» Excerpted records:
========================================

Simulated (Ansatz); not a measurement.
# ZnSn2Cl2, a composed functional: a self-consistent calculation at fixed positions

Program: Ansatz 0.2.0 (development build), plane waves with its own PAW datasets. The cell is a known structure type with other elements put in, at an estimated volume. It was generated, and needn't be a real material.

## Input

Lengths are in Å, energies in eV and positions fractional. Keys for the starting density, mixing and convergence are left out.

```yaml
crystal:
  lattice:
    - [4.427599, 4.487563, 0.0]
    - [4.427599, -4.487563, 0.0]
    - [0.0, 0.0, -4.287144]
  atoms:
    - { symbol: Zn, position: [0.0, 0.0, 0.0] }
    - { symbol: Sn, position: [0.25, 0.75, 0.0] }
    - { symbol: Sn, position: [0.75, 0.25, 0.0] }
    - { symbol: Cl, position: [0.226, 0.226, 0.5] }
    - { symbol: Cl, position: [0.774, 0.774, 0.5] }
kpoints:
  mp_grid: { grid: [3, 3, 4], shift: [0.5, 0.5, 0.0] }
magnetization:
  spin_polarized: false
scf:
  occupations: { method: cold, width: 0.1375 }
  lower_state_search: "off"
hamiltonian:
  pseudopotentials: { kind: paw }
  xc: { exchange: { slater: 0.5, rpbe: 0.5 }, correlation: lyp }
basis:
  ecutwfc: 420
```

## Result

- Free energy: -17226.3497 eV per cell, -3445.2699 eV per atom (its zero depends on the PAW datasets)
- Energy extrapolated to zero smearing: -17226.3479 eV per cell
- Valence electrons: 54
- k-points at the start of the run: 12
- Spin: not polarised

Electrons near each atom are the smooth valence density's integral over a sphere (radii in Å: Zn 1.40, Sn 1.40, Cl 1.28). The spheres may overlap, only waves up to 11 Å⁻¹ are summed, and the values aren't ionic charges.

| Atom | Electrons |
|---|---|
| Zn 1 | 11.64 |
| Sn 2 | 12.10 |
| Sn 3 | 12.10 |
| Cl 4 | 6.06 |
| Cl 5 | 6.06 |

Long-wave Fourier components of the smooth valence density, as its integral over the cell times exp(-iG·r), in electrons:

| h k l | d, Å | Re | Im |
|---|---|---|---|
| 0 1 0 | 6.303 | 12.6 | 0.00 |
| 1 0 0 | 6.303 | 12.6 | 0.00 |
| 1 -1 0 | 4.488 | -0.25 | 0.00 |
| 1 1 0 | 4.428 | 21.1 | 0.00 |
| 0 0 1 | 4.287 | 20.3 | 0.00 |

========================================

» Brief: All lines from the beginning of the material above through the one with "# ZnSn2Cl2, a" need to be returned exactly; please return those and only those.

» Your solution:
Simulated (Ansatz); not a measurement.
# ZnSn2Cl2, a composed functional: a self-consistent calculation at fixed positions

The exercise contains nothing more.